Task item. Every record must be written out once more, with nothing added or omitted.

Material shown.
Segment Open
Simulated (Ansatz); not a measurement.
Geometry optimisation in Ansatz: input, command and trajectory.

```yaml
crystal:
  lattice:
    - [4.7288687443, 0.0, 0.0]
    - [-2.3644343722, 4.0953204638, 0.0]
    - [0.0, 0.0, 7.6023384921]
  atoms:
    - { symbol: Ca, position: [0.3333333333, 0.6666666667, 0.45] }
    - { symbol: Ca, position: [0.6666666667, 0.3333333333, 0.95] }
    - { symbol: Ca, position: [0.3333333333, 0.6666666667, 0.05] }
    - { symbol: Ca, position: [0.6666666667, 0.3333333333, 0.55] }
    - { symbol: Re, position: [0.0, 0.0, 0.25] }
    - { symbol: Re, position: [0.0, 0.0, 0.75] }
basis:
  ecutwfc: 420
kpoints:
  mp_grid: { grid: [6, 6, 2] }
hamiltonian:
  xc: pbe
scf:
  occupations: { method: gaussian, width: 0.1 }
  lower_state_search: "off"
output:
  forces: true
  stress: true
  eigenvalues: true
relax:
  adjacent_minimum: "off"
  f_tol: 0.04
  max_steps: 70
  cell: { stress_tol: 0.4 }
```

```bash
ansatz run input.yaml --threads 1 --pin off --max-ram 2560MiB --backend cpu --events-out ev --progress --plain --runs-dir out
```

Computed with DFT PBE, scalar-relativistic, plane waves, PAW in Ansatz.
Segment Closed

Exercise result.
Simulated (Ansatz); not a measurement.
Geometry optimisation in Ansatz: input, command and trajectory.

```yaml
crystal:
  lattice:
    - [4.7288687443, 0.0, 0.0]
    - [-2.3644343722, 4.0953204638, 0.0]
    - [0.0, 0.0, 7.6023384921]
  atoms:
    - { symbol: Ca, position: [0.3333333333, 0.6666666667, 0.45] }
    - { symbol: Ca, position: [0.6666666667, 0.3333333333, 0.95] }
    - { symbol: Ca, position: [0.3333333333, 0.6666666667, 0.05] }
    - { symbol: Ca, position: [0.6666666667, 0.3333333333, 0.55] }
    - { symbol: Re, position: [0.0, 0.0, 0.25] }
    - { symbol: Re, position: [0.0, 0.0, 0.75] }
basis:
  ecutwfc: 420
kpoints:
  mp_grid: { grid: [6, 6, 2] }
hamiltonian:
  xc: pbe
scf:
  occupations: { method: gaussian, width: 0.1 }
  lower_state_search: "off"
output:
  forces: true
  stress: true
  eigenvalues: true
relax:
  adjacent_minimum: "off"
  f_tol: 0.04
  max_steps: 70
  cell: { stress_tol: 0.4 }
```

```bash
ansatz run input.yaml --threads 1 --pin off --max-ram 2560MiB --backend cpu --events-out ev --progress --plain --runs-dir out
```

Computed with DFT PBE, scalar-relativistic, plane waves, PAW in Ansatz.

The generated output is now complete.